■ **Data provided**
=-=-=-=-=
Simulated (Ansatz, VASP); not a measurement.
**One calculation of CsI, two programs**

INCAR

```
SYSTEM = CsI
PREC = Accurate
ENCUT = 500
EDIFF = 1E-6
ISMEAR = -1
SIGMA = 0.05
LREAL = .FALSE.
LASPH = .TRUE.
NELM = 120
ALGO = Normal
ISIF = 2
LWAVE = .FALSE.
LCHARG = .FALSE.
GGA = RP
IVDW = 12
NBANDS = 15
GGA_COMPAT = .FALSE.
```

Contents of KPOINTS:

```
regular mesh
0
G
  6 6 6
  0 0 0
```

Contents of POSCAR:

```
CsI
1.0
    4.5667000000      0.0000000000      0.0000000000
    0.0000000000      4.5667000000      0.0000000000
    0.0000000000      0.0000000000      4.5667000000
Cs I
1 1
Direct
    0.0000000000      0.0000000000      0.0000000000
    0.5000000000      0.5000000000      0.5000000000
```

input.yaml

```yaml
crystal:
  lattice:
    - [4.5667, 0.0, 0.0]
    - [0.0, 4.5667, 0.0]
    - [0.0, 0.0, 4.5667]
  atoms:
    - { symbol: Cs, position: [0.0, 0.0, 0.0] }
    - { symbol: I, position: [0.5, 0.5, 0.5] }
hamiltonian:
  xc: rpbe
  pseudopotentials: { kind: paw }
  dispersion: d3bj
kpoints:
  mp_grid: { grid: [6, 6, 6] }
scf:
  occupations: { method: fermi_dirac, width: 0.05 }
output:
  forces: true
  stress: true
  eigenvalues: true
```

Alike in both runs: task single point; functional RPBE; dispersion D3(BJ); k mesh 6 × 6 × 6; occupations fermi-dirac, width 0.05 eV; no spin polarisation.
=-=-=-=-=

■ **Task item**
Every record above is to be transcribed exactly.

■ **Your solution**
Simulated (Ansatz, VASP); not a measurement.
**One calculation of CsI, two programs**

INCAR

```
SYSTEM = CsI
PREC = Accurate
ENCUT = 500
EDIFF = 1E-6
ISMEAR = -1
SIGMA = 0.05
LREAL = .FALSE.
LASPH = .TRUE.
NELM = 120
ALGO = Normal
ISIF = 2
LWAVE = .FALSE.
LCHARG = .FALSE.
GGA = RP
IVDW = 12
NBANDS = 15
GGA_COMPAT = .FALSE.
```

Contents of KPOINTS:

```
regular mesh
0
G
  6 6 6
  0 0 0
```

Contents of POSCAR:

```
CsI
1.0
    4.5667000000      0.0000000000      0.0000000000
    0.0000000000      4.5667000000      0.0000000000
    0.0000000000      0.0000000000      4.5667000000
Cs I
1 1
Direct
    0.0000000000      0.0000000000      0.0000000000
    0.5000000000      0.5000000000      0.5000000000
```

input.yaml

```yaml
crystal:
  lattice:
    - [4.5667, 0.0, 0.0]
    - [0.0, 4.5667, 0.0]
    - [0.0, 0.0, 4.5667]
  atoms:
    - { symbol: Cs, position: [0.0, 0.0, 0.0] }
    - { symbol: I, position: [0.5, 0.5, 0.5] }
hamiltonian:
  xc: rpbe
  pseudopotentials: { kind: paw }
  dispersion: d3bj
kpoints:
  mp_grid: { grid: [6, 6, 6] }
scf:
  occupations: { method: fermi_dirac, width: 0.05 }
output:
  forces: true
  stress: true
  eigenvalues: true
```

Alike in both runs: task single point; functional RPBE; dispersion D3(BJ); k mesh 6 × 6 × 6; occupations fermi-dirac, width 0.05 eV; no spin polarisation.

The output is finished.